## EXCERPTED DATA
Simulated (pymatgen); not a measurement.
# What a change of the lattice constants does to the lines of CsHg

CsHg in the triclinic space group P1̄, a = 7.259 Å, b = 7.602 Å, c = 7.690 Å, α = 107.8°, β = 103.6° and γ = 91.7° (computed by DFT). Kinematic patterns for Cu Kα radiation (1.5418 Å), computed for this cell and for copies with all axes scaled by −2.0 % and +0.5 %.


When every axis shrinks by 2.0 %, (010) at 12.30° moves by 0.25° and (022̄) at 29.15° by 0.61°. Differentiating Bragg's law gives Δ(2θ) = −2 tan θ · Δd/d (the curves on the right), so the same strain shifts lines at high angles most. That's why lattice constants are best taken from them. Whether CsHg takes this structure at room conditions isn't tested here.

## ACTION ITEM
There is a run of lines above from the one with "# What a change" to the one with "CsHg in the"; print exactly that run, both ends included, and nothing else.

## EXERCISE SOLUTION
# What a change of the lattice constants does to the lines of CsHg

CsHg in the triclinic space group P1̄, a = 7.259 Å, b = 7.602 Å, c = 7.690 Å, α = 107.8°, β = 103.6° and γ = 91.7° (computed by DFT). Kinematic patterns for Cu Kα radiation (1.5418 Å), computed for this cell and for copies with all axes scaled by −2.0 % and +0.5 %.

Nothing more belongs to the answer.